→ **Data to examine**:
◇ ◇ ◇
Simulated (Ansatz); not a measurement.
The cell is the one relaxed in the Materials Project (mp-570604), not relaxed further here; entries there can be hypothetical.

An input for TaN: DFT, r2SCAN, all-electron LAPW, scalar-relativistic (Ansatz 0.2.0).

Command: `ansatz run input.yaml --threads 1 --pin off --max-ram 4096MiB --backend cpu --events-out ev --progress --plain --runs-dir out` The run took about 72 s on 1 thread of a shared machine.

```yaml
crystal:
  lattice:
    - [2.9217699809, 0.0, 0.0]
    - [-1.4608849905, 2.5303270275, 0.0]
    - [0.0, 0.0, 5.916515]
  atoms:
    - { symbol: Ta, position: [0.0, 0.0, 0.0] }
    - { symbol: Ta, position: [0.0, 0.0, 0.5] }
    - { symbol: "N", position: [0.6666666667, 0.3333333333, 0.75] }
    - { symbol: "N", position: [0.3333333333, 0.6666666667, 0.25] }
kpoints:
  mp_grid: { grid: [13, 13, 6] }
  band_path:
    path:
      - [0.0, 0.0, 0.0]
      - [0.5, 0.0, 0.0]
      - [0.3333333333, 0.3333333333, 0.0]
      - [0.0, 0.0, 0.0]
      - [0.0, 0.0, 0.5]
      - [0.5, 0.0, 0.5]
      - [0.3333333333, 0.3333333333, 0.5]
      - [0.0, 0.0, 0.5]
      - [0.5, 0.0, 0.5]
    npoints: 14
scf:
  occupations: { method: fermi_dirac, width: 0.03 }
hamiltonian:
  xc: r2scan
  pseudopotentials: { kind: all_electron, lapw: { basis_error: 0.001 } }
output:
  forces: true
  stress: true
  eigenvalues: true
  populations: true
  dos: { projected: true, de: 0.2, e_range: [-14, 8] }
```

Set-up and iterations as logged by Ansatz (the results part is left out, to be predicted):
◇ ◇ ◇

→ **Requirement**: Please write out, exactly as they appear above, only the lines in the stretch from the line with "The cell is" through the line with "An input for".

→ **Your response**:
The cell is the one relaxed in the Materials Project (mp-570604), not relaxed further here; entries there can be hypothetical.

An input for TaN: DFT, r2SCAN, all-electron LAPW, scalar-relativistic (Ansatz 0.2.0).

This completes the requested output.